[Task item]
Reprint the entire listing exactly.

[Information given]
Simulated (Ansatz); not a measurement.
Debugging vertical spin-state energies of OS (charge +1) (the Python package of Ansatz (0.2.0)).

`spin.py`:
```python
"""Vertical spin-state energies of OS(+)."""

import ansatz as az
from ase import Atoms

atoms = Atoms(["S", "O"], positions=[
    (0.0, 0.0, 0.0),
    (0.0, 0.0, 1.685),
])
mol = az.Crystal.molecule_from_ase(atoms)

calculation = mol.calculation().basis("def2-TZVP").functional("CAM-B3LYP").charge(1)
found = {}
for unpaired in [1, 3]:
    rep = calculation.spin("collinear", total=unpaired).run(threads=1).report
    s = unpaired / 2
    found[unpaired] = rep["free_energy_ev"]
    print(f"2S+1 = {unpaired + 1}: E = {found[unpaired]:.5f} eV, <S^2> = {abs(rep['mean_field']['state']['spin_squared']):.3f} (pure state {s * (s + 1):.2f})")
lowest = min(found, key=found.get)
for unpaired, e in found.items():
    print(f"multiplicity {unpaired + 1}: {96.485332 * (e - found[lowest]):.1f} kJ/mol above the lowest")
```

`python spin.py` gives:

[Written reply]
Simulated (Ansatz); not a measurement.
Debugging vertical spin-state energies of OS (charge +1) (the Python package of Ansatz (0.2.0)).

`spin.py`:
```python
"""Vertical spin-state energies of OS(+)."""

import ansatz as az
from ase import Atoms

atoms = Atoms(["S", "O"], positions=[
    (0.0, 0.0, 0.0),
    (0.0, 0.0, 1.685),
])
mol = az.Crystal.molecule_from_ase(atoms)

calculation = mol.calculation().basis("def2-TZVP").functional("CAM-B3LYP").charge(1)
found = {}
for unpaired in [1, 3]:
    rep = calculation.spin("collinear", total=unpaired).run(threads=1).report
    s = unpaired / 2
    found[unpaired] = rep["free_energy_ev"]
    print(f"2S+1 = {unpaired + 1}: E = {found[unpaired]:.5f} eV, <S^2> = {abs(rep['mean_field']['state']['spin_squared']):.3f} (pure state {s * (s + 1):.2f})")
lowest = min(found, key=found.get)
for unpaired, e in found.items():
    print(f"multiplicity {unpaired + 1}: {96.485332 * (e - found[lowest]):.1f} kJ/mol above the lowest")
```

`python spin.py` gives:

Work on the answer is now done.